======== Provided data ========

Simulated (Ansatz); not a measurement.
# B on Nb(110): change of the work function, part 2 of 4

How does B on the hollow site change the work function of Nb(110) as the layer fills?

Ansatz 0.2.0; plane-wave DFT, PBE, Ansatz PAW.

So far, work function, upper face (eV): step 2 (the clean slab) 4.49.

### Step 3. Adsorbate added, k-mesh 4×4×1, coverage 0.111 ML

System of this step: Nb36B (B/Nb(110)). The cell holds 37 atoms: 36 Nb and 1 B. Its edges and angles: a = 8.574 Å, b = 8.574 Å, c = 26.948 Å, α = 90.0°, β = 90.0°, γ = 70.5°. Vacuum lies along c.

========

- **Requirement**: Reproduce the entire listing above exactly, leaving nothing out.

- **Task response**:
Simulated (Ansatz); not a measurement.
# B on Nb(110): change of the work function, part 2 of 4

How does B on the hollow site change the work function of Nb(110) as the layer fills?

Ansatz 0.2.0; plane-wave DFT, PBE, Ansatz PAW.

So far, work function, upper face (eV): step 2 (the clean slab) 4.49.

### Step 3. Adsorbate added, k-mesh 4×4×1, coverage 0.111 ML

System of this step: Nb36B (B/Nb(110)). The cell holds 37 atoms: 36 Nb and 1 B. Its edges and angles: a = 8.574 Å, b = 8.574 Å, c = 26.948 Å, α = 90.0°, β = 90.0°, γ = 70.5°. Vacuum lies along c.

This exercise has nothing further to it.